* [SUPPLIED DATA]:
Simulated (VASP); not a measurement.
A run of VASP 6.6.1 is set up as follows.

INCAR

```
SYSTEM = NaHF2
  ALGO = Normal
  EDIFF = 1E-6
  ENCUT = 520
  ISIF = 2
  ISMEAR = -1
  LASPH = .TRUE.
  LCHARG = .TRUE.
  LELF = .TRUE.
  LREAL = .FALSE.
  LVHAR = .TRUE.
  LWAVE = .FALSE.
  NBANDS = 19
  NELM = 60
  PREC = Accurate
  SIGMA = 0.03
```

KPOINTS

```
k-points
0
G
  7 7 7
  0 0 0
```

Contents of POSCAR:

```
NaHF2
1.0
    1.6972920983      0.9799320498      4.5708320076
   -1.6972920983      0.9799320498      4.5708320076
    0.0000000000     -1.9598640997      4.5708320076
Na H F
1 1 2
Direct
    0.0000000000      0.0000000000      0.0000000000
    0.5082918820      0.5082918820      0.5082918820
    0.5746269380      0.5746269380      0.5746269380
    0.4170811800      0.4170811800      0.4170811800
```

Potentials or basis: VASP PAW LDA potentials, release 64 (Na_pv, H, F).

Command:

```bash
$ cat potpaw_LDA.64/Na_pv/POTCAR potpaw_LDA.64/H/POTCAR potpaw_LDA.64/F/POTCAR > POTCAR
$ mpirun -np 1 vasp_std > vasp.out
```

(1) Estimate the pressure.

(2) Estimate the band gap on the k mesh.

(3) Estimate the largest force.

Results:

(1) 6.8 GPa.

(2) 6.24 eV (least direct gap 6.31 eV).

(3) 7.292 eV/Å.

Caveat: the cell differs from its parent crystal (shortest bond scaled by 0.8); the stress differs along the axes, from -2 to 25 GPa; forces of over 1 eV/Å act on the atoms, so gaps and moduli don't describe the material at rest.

* [REQUIRED ACTION]:
Only the lines from the start of the material through the line containing "(3) 7.292 eV/Å." should be repeated, and they should be repeated exactly.

* [RESPONSE]:
Simulated (VASP); not a measurement.
A run of VASP 6.6.1 is set up as follows.

INCAR

```
SYSTEM = NaHF2
  ALGO = Normal
  EDIFF = 1E-6
  ENCUT = 520
  ISIF = 2
  ISMEAR = -1
  LASPH = .TRUE.
  LCHARG = .TRUE.
  LELF = .TRUE.
  LREAL = .FALSE.
  LVHAR = .TRUE.
  LWAVE = .FALSE.
  NBANDS = 19
  NELM = 60
  PREC = Accurate
  SIGMA = 0.03
```

KPOINTS

```
k-points
0
G
  7 7 7
  0 0 0
```

Contents of POSCAR:

```
NaHF2
1.0
    1.6972920983      0.9799320498      4.5708320076
   -1.6972920983      0.9799320498      4.5708320076
    0.0000000000     -1.9598640997      4.5708320076
Na H F
1 1 2
Direct
    0.0000000000      0.0000000000      0.0000000000
    0.5082918820      0.5082918820      0.5082918820
    0.5746269380      0.5746269380      0.5746269380
    0.4170811800      0.4170811800      0.4170811800
```

Potentials or basis: VASP PAW LDA potentials, release 64 (Na_pv, H, F).

Command:

```bash
$ cat potpaw_LDA.64/Na_pv/POTCAR potpaw_LDA.64/H/POTCAR potpaw_LDA.64/F/POTCAR > POTCAR
$ mpirun -np 1 vasp_std > vasp.out
```

(1) Estimate the pressure.

(2) Estimate the band gap on the k mesh.

(3) Estimate the largest force.

Results:

(1) 6.8 GPa.

(2) 6.24 eV (least direct gap 6.31 eV).

(3) 7.292 eV/Å.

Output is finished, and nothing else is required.